Provided information –
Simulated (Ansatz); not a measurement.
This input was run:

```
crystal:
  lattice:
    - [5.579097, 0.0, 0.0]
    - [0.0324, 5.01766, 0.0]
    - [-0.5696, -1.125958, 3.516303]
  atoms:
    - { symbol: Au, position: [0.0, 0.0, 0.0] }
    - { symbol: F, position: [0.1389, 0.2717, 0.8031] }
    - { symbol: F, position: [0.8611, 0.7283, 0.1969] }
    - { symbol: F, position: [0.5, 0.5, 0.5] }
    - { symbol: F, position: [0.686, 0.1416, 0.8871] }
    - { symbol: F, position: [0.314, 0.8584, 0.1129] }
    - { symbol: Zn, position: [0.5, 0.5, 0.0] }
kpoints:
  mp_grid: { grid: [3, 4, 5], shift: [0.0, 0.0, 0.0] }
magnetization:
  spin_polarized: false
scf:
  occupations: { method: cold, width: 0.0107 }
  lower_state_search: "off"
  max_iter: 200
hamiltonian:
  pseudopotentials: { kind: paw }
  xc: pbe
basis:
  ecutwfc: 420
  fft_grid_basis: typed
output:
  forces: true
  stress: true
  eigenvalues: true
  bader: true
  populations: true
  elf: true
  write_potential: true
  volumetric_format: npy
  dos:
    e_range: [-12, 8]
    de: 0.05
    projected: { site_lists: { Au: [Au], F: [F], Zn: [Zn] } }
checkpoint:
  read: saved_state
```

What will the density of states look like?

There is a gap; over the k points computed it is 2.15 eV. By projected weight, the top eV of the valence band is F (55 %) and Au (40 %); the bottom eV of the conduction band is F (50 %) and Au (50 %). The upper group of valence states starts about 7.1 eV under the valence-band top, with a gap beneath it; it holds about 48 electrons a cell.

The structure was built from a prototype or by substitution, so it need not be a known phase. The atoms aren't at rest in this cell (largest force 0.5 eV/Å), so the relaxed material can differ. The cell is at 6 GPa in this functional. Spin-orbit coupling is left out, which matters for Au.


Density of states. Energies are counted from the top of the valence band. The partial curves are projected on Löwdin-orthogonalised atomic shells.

Exercise – Go through the listing above and write out exactly the lines starting with the one holding "What will the density of states look like?" and running through the one holding "There is a gap;", ends included, and no others.

Task solution –
What will the density of states look like?

There is a gap; over the k points computed it is 2.15 eV. By projected weight, the top eV of the valence band is F (55 %) and Au (40 %); the bottom eV of the conduction band is F (50 %) and Au (50 %). The upper group of valence states starts about 7.1 eV under the valence-band top, with a gap beneath it; it holds about 48 electrons a cell.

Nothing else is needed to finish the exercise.